**Task item**
Up to and including the line that contains "(θ (°), log₁₀", reproduce every line exactly, beginning with the first line below.

**Exercise data**

# # # # #

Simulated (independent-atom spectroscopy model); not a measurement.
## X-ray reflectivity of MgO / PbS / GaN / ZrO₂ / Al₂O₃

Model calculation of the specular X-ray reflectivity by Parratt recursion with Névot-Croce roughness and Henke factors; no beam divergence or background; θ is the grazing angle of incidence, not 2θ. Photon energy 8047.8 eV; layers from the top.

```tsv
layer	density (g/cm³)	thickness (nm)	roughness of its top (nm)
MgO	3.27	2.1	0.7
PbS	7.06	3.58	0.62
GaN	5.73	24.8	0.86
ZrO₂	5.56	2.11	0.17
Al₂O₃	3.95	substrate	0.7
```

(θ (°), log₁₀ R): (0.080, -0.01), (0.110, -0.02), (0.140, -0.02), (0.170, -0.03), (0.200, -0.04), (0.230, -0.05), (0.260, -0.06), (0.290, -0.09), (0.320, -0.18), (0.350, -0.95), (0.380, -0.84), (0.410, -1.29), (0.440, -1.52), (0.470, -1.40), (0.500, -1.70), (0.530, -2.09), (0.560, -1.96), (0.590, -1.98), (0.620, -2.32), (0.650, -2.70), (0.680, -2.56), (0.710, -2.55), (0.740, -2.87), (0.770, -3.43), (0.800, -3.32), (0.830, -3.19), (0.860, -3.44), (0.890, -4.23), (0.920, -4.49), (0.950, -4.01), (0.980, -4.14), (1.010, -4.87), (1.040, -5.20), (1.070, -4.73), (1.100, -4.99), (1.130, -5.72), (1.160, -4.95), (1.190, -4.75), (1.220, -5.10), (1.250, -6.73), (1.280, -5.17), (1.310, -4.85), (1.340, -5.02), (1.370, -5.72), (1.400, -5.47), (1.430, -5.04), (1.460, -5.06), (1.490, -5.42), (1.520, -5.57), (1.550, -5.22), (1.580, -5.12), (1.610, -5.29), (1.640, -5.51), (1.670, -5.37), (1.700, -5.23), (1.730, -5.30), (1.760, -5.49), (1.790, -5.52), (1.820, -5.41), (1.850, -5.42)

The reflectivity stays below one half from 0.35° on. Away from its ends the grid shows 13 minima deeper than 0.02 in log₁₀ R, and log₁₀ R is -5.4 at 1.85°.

# # # # #

**Your solution**
Simulated (independent-atom spectroscopy model); not a measurement.
## X-ray reflectivity of MgO / PbS / GaN / ZrO₂ / Al₂O₃

Model calculation of the specular X-ray reflectivity by Parratt recursion with Névot-Croce roughness and Henke factors; no beam divergence or background; θ is the grazing angle of incidence, not 2θ. Photon energy 8047.8 eV; layers from the top.

```tsv
layer	density (g/cm³)	thickness (nm)	roughness of its top (nm)
MgO	3.27	2.1	0.7
PbS	7.06	3.58	0.62
GaN	5.73	24.8	0.86
ZrO₂	5.56	2.11	0.17
Al₂O₃	3.95	substrate	0.7
```

(θ (°), log₁₀ R): (0.080, -0.01), (0.110, -0.02), (0.140, -0.02), (0.170, -0.03), (0.200, -0.04), (0.230, -0.05), (0.260, -0.06), (0.290, -0.09), (0.320, -0.18), (0.350, -0.95), (0.380, -0.84), (0.410, -1.29), (0.440, -1.52), (0.470, -1.40), (0.500, -1.70), (0.530, -2.09), (0.560, -1.96), (0.590, -1.98), (0.620, -2.32), (0.650, -2.70), (0.680, -2.56), (0.710, -2.55), (0.740, -2.87), (0.770, -3.43), (0.800, -3.32), (0.830, -3.19), (0.860, -3.44), (0.890, -4.23), (0.920, -4.49), (0.950, -4.01), (0.980, -4.14), (1.010, -4.87), (1.040, -5.20), (1.070, -4.73), (1.100, -4.99), (1.130, -5.72), (1.160, -4.95), (1.190, -4.75), (1.220, -5.10), (1.250, -6.73), (1.280, -5.17), (1.310, -4.85), (1.340, -5.02), (1.370, -5.72), (1.400, -5.47), (1.430, -5.04), (1.460, -5.06), (1.490, -5.42), (1.520, -5.57), (1.550, -5.22), (1.580, -5.12), (1.610, -5.29), (1.640, -5.51), (1.670, -5.37), (1.700, -5.23), (1.730, -5.30), (1.760, -5.49), (1.790, -5.52), (1.820, -5.41), (1.850, -5.42)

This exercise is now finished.